_TASK ITEM_: Copy the lines exactly as they appear, starting with the first line of the records and ending with the line that contains "23 atoms, charge".

################

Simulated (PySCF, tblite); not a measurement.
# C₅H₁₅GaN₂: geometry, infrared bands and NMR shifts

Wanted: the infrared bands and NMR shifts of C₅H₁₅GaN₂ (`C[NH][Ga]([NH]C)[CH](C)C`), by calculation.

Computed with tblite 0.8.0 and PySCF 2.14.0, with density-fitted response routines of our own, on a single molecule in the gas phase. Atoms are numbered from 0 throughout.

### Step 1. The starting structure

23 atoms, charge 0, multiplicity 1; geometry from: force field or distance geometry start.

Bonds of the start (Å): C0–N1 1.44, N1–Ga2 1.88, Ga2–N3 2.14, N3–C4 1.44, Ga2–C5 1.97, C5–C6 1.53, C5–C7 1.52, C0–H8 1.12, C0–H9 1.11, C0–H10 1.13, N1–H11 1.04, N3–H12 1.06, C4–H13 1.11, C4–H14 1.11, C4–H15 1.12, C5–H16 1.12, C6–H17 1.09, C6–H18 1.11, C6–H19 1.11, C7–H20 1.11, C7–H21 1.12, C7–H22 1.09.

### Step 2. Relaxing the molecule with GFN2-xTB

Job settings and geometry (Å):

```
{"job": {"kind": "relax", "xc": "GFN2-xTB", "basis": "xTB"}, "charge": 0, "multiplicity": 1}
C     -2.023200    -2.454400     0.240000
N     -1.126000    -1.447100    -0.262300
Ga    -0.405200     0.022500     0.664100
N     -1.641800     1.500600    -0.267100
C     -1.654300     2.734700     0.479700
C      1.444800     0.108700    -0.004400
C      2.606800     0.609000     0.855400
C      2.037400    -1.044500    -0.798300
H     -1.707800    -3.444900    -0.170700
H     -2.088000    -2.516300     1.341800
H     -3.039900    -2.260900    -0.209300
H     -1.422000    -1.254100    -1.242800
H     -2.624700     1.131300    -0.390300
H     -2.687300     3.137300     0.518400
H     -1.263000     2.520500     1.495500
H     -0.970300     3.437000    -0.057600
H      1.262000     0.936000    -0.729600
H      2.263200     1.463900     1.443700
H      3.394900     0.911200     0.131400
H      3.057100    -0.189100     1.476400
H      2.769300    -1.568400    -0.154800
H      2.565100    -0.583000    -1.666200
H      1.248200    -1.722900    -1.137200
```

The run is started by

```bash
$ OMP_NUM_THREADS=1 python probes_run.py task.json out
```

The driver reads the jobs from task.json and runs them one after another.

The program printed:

################

_TASK RESULT_:
Simulated (PySCF, tblite); not a measurement.
# C₅H₁₅GaN₂: geometry, infrared bands and NMR shifts

Wanted: the infrared bands and NMR shifts of C₅H₁₅GaN₂ (`C[NH][Ga]([NH]C)[CH](C)C`), by calculation.

Computed with tblite 0.8.0 and PySCF 2.14.0, with density-fitted response routines of our own, on a single molecule in the gas phase. Atoms are numbered from 0 throughout.

### Step 1. The starting structure

23 atoms, charge 0, multiplicity 1; geometry from: force field or distance geometry start.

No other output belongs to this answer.